Material supplied:
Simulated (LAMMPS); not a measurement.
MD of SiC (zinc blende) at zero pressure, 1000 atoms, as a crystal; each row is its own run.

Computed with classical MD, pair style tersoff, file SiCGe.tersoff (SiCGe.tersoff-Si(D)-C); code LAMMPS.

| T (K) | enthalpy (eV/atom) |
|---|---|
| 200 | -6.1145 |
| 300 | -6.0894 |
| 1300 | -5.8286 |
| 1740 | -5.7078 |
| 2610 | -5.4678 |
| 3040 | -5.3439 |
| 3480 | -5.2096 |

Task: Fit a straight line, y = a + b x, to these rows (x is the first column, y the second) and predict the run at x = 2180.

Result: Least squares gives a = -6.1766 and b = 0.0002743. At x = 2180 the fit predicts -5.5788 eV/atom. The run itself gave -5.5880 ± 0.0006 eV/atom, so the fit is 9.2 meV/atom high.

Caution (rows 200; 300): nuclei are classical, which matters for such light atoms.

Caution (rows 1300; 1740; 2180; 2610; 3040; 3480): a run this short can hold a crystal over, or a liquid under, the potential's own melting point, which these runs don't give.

Action item: Word for word, reproduce the listing from its first line through the line that has "1300 | -5.8286 |" in it, and go no further.

Answer section:
Simulated (LAMMPS); not a measurement.
MD of SiC (zinc blende) at zero pressure, 1000 atoms, as a crystal; each row is its own run.

Computed with classical MD, pair style tersoff, file SiCGe.tersoff (SiCGe.tersoff-Si(D)-C); code LAMMPS.

| T (K) | enthalpy (eV/atom) |
|---|---|
| 200 | -6.1145 |
| 300 | -6.0894 |
| 1300 | -5.8286 |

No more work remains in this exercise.